# WORK REQUEST:
Each line below must be set down exactly as it stands.

────────────────

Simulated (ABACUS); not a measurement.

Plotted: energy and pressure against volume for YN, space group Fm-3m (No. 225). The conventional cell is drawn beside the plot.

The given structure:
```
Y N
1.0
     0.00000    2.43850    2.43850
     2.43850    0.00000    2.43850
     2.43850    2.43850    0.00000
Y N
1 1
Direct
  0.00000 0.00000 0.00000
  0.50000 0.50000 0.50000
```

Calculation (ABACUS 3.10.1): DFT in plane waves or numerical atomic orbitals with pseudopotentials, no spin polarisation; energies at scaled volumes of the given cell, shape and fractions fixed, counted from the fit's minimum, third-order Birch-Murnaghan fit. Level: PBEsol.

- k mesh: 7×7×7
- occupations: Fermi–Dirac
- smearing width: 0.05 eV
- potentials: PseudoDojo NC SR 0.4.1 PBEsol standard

────────────────

# ANSWER SPACE:
Simulated (ABACUS); not a measurement.

Plotted: energy and pressure against volume for YN, space group Fm-3m (No. 225). The conventional cell is drawn beside the plot.

The given structure:
```
Y N
1.0
     0.00000    2.43850    2.43850
     2.43850    0.00000    2.43850
     2.43850    2.43850    0.00000
Y N
1 1
Direct
  0.00000 0.00000 0.00000
  0.50000 0.50000 0.50000
```

Calculation (ABACUS 3.10.1): DFT in plane waves or numerical atomic orbitals with pseudopotentials, no spin polarisation; energies at scaled volumes of the given cell, shape and fractions fixed, counted from the fit's minimum, third-order Birch-Murnaghan fit. Level: PBEsol.

- k mesh: 7×7×7
- occupations: Fermi–Dirac
- smearing width: 0.05 eV
- potentials: PseudoDojo NC SR 0.4.1 PBEsol standard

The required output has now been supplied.